DATASET RECORDS:
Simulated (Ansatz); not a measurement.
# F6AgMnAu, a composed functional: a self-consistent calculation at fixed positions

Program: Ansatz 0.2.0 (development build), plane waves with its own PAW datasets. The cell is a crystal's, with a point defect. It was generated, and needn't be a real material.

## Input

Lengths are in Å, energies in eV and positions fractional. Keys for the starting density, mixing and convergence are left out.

ACTION ITEM: Copy out the listing above, line by line and exactly, from its first line to the line holding "# F6AgMnAu, a", inclusive.

WRITTEN SOLUTION:
Simulated (Ansatz); not a measurement.
# F6AgMnAu, a composed functional: a self-consistent calculation at fixed positions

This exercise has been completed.